-- ASSIGNMENT --
After finding the line with "Cell: a COD" in the data below, set down exactly each line through the one with "Atoms are numbered", inclusive, and stop there.

-- RECORD EXCERPTS --
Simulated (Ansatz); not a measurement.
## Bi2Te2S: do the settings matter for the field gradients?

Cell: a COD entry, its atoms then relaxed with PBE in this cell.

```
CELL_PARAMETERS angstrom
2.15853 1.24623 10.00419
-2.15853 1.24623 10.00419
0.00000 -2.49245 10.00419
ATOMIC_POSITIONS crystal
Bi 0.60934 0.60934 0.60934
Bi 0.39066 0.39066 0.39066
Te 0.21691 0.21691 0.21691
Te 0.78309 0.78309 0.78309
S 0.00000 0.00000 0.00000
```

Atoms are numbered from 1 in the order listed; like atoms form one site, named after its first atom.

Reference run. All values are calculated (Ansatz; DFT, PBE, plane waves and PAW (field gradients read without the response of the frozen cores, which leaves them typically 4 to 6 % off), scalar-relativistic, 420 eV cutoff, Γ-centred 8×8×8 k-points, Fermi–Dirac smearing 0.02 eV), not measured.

-- RESPONSE AREA --
Cell: a COD entry, its atoms then relaxed with PBE in this cell.

```
CELL_PARAMETERS angstrom
2.15853 1.24623 10.00419
-2.15853 1.24623 10.00419
0.00000 -2.49245 10.00419
ATOMIC_POSITIONS crystal
Bi 0.60934 0.60934 0.60934
Bi 0.39066 0.39066 0.39066
Te 0.21691 0.21691 0.21691
Te 0.78309 0.78309 0.78309
S 0.00000 0.00000 0.00000
```

Atoms are numbered from 1 in the order listed; like atoms form one site, named after its first atom.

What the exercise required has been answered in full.